□ □ □ □ □ □ □

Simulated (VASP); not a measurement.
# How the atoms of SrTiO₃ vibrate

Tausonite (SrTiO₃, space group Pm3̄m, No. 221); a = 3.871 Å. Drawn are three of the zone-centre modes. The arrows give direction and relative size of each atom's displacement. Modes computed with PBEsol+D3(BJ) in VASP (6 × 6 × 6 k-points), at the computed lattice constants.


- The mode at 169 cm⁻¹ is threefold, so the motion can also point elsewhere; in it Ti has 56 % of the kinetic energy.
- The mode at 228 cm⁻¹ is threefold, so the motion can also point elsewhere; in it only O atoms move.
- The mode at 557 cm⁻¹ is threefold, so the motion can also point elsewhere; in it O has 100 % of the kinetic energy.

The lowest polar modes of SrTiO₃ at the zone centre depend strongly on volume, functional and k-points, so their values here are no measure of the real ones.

□ □ □ □ □ □ □

# Work task:
In the data above, find the line with "Tausonite (SrTiO₃, space" and the line with "- The mode at 557". Retype both, plus every line between them, exactly.

# Written reply:
Tausonite (SrTiO₃, space group Pm3̄m, No. 221); a = 3.871 Å. Drawn are three of the zone-centre modes. The arrows give direction and relative size of each atom's displacement. Modes computed with PBEsol+D3(BJ) in VASP (6 × 6 × 6 k-points), at the computed lattice constants.


- The mode at 169 cm⁻¹ is threefold, so the motion can also point elsewhere; in it Ti has 56 % of the kinetic energy.
- The mode at 228 cm⁻¹ is threefold, so the motion can also point elsewhere; in it only O atoms move.
- The mode at 557 cm⁻¹ is threefold, so the motion can also point elsewhere; in it O has 100 % of the kinetic energy.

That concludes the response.